**Work item**
Would you retype all of these records exactly?

------

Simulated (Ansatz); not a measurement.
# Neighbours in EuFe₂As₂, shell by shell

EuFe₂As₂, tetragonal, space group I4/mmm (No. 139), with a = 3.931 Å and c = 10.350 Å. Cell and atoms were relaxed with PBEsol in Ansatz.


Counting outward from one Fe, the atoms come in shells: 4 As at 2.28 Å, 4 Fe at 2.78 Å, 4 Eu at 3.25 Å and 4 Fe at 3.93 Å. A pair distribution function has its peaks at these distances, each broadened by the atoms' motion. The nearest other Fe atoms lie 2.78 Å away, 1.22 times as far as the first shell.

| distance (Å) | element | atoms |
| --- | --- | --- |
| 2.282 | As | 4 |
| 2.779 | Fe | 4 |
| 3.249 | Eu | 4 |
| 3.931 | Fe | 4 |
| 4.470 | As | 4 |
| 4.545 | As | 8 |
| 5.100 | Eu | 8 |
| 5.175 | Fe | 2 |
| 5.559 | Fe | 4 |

------

**Reply**
Simulated (Ansatz); not a measurement.
# Neighbours in EuFe₂As₂, shell by shell

EuFe₂As₂, tetragonal, space group I4/mmm (No. 139), with a = 3.931 Å and c = 10.350 Å. Cell and atoms were relaxed with PBEsol in Ansatz.


Counting outward from one Fe, the atoms come in shells: 4 As at 2.28 Å, 4 Fe at 2.78 Å, 4 Eu at 3.25 Å and 4 Fe at 3.93 Å. A pair distribution function has its peaks at these distances, each broadened by the atoms' motion. The nearest other Fe atoms lie 2.78 Å away, 1.22 times as far as the first shell.

| distance (Å) | element | atoms |
| --- | --- | --- |
| 2.282 | As | 4 |
| 2.779 | Fe | 4 |
| 3.249 | Eu | 4 |
| 3.931 | Fe | 4 |
| 4.470 | As | 4 |
| 4.545 | As | 8 |
| 5.100 | Eu | 8 |
| 5.175 | Fe | 2 |
| 5.559 | Fe | 4 |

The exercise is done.